EXCERPTED DATA section start

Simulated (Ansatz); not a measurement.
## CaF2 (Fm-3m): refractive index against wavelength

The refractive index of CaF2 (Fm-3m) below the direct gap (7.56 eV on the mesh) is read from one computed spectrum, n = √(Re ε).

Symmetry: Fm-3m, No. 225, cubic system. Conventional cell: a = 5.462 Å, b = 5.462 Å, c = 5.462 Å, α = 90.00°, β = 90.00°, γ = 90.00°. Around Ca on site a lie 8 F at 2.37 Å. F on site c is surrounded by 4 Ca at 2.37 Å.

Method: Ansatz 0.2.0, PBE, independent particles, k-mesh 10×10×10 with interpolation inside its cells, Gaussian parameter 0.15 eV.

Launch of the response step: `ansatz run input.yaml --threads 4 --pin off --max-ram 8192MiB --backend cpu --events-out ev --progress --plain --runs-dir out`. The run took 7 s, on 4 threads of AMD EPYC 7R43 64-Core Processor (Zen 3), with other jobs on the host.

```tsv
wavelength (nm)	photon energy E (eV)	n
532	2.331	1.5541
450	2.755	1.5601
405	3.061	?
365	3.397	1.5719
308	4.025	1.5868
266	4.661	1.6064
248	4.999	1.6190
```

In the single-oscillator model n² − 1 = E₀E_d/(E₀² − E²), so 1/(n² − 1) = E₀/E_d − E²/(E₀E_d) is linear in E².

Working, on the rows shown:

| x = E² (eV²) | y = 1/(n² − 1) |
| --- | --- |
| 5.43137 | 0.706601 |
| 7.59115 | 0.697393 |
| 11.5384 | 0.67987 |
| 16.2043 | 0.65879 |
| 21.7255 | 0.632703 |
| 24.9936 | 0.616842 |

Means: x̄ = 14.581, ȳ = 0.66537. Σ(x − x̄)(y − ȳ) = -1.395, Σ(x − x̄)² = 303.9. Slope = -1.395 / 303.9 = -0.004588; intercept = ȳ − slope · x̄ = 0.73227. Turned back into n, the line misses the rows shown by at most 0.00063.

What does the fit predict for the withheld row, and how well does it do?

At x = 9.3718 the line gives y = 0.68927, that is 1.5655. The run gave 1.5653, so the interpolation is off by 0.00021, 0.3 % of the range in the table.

EXCERPTED DATA section end

_WORK ORDER_. Each line in the listing above from the one containing "7.59115 | 0.697393 |" through the one containing "What does the" should be repeated exactly, and no other line.

_ANSWER SECTION_.
| 7.59115 | 0.697393 |
| 11.5384 | 0.67987 |
| 16.2043 | 0.65879 |
| 21.7255 | 0.632703 |
| 24.9936 | 0.616842 |

Means: x̄ = 14.581, ȳ = 0.66537. Σ(x − x̄)(y − ȳ) = -1.395, Σ(x − x̄)² = 303.9. Slope = -1.395 / 303.9 = -0.004588; intercept = ȳ − slope · x̄ = 0.73227. Turned back into n, the line misses the rows shown by at most 0.00063.

What does the fit predict for the withheld row, and how well does it do?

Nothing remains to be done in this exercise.